=== Section Start ===

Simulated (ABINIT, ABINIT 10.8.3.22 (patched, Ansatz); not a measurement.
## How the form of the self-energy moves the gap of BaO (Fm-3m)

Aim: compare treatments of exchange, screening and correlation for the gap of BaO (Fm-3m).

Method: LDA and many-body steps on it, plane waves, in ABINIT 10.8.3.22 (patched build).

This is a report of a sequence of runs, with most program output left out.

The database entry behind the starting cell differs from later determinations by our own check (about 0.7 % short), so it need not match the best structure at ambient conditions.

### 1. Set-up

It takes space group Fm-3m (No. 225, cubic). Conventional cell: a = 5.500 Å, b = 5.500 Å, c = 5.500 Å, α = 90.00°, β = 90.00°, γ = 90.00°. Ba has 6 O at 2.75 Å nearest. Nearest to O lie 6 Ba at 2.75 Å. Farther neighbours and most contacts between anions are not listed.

=== Section End ===

Brief: Each entry above should be written again exactly.

Worked solution:
Simulated (ABINIT, ABINIT 10.8.3.22 (patched, Ansatz); not a measurement.
## How the form of the self-energy moves the gap of BaO (Fm-3m)

Aim: compare treatments of exchange, screening and correlation for the gap of BaO (Fm-3m).

Method: LDA and many-body steps on it, plane waves, in ABINIT 10.8.3.22 (patched build).

This is a report of a sequence of runs, with most program output left out.

The database entry behind the starting cell differs from later determinations by our own check (about 0.7 % short), so it need not match the best structure at ambient conditions.

### 1. Set-up

It takes space group Fm-3m (No. 225, cubic). Conventional cell: a = 5.500 Å, b = 5.500 Å, c = 5.500 Å, α = 90.00°, β = 90.00°, γ = 90.00°. Ba has 6 O at 2.75 Å nearest. Nearest to O lie 6 Ba at 2.75 Å. Farther neighbours and most contacts between anions are not listed.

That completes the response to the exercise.